**DATASET EXCERPTS:**
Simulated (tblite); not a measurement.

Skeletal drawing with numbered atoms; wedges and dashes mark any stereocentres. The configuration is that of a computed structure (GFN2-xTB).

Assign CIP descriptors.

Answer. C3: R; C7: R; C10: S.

**WORK ITEM:** Quote every line of the records above, from the first down to the one holding "Assign CIP descriptors.", exactly as written.

**WRITTEN RESPONSE:**
Simulated (tblite); not a measurement.

Skeletal drawing with numbered atoms; wedges and dashes mark any stereocentres. The configuration is that of a computed structure (GFN2-xTB).

Assign CIP descriptors.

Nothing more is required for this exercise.